⁂

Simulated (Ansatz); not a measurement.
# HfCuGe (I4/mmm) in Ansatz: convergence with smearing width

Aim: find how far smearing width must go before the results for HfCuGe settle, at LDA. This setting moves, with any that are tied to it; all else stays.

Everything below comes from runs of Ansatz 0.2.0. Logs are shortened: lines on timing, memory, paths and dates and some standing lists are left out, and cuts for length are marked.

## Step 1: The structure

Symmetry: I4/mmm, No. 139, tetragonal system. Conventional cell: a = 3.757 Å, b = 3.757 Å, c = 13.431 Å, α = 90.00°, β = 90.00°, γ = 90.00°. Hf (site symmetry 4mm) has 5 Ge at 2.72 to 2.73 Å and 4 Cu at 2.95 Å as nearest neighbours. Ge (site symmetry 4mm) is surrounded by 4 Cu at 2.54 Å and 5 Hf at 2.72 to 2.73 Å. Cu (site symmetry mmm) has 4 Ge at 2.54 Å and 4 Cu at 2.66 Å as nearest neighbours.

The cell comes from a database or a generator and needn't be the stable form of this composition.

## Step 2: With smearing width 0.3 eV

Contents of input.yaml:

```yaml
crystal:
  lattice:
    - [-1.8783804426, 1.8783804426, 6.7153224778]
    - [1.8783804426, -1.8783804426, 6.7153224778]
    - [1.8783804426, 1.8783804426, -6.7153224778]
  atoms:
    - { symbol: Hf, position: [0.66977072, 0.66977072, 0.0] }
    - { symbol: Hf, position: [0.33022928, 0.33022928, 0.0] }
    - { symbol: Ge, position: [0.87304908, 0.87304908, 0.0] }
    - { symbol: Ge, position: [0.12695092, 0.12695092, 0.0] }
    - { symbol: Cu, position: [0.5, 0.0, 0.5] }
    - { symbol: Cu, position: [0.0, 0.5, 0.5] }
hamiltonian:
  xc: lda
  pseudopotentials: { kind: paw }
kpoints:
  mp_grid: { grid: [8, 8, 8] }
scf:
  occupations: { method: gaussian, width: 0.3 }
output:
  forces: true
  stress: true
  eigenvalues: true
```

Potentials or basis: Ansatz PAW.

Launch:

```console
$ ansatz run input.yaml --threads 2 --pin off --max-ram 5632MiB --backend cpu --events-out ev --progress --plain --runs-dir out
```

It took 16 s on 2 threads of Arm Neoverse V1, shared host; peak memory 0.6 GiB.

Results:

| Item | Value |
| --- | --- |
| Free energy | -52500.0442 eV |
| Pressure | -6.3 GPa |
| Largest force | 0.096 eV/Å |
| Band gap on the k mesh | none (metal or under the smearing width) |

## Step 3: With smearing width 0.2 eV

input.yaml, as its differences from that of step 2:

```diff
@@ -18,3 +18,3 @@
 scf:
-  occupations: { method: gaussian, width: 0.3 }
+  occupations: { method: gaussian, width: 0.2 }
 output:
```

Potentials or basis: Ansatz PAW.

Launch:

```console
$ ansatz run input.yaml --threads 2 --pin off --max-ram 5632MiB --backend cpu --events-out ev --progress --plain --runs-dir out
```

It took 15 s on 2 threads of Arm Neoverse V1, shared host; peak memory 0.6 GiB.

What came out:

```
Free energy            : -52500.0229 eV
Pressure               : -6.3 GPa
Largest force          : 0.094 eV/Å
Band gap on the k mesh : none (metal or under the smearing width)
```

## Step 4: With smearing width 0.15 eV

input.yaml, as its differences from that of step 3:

⁂

» Work order: The lines to retype run from the start of the entries through the line containing "## Step 1: The structure"; reproduce them exactly and add nothing.

» Answer section:
Simulated (Ansatz); not a measurement.
# HfCuGe (I4/mmm) in Ansatz: convergence with smearing width

Aim: find how far smearing width must go before the results for HfCuGe settle, at LDA. This setting moves, with any that are tied to it; all else stays.

Everything below comes from runs of Ansatz 0.2.0. Logs are shortened: lines on timing, memory, paths and dates and some standing lists are left out, and cuts for length are marked.

## Step 1: The structure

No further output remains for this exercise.